- - - - - - -

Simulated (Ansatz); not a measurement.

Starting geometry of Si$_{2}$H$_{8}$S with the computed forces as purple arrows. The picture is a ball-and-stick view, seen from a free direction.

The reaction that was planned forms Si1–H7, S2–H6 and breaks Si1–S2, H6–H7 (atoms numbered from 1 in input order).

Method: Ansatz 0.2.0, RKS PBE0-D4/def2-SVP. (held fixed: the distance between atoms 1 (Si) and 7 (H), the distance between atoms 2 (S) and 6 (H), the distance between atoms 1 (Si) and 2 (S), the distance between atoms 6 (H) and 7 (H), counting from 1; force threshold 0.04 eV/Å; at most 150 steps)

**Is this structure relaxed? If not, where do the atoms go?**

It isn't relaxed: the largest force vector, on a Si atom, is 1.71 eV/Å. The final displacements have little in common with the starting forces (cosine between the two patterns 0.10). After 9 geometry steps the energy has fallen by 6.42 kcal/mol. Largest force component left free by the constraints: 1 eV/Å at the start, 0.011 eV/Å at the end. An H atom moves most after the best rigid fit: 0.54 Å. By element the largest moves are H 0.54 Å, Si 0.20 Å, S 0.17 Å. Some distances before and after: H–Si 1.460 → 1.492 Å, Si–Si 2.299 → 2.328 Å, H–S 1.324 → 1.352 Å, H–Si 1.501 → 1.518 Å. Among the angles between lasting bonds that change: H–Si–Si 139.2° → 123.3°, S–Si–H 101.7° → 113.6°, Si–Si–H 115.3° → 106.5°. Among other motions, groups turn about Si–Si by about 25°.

- - - - - - -

## [Exercise]
Your task is to repeat the records exactly. Begin at their first line and stop after the line containing "The reaction that".

## [Solution]
Simulated (Ansatz); not a measurement.

Starting geometry of Si$_{2}$H$_{8}$S with the computed forces as purple arrows. The picture is a ball-and-stick view, seen from a free direction.

The reaction that was planned forms Si1–H7, S2–H6 and breaks Si1–S2, H6–H7 (atoms numbered from 1 in input order).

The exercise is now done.